_Brief_. Only the lines from the beginning of the data below through the line that contains "Consider TlCl in" should be repeated, exactly as written.

_Supplied records_.
BEGIN
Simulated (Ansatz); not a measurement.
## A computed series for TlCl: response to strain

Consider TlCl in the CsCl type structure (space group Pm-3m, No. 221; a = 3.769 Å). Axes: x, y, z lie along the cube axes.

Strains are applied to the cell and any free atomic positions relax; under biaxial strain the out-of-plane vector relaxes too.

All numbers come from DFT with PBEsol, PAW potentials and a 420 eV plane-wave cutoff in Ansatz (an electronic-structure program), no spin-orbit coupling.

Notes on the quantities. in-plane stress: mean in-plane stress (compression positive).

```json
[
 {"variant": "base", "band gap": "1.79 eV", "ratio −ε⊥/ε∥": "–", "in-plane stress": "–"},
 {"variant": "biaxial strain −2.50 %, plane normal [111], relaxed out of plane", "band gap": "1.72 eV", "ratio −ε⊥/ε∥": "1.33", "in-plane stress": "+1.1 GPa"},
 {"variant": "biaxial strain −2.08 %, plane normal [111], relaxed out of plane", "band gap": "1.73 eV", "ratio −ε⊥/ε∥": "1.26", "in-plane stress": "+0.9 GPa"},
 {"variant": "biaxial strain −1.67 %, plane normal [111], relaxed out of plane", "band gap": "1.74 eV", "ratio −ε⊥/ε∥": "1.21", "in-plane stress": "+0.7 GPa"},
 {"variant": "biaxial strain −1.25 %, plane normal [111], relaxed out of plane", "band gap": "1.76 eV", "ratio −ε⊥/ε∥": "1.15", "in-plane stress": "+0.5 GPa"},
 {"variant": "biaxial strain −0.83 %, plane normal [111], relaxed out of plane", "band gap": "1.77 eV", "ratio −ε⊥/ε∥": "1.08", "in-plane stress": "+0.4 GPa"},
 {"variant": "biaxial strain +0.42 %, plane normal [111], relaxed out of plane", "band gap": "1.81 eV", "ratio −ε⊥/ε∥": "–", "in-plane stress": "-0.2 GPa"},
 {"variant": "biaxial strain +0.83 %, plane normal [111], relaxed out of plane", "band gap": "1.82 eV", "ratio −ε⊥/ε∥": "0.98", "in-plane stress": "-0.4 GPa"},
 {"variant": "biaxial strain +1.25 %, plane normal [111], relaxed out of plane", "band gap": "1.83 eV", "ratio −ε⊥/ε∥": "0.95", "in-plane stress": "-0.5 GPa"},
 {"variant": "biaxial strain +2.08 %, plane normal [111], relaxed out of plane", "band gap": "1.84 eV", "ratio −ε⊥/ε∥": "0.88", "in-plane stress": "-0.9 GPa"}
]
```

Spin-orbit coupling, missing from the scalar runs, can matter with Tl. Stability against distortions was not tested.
END

_Task output_.
Simulated (Ansatz); not a measurement.
## A computed series for TlCl: response to strain

Consider TlCl in the CsCl type structure (space group Pm-3m, No. 221; a = 3.769 Å). Axes: x, y, z lie along the cube axes.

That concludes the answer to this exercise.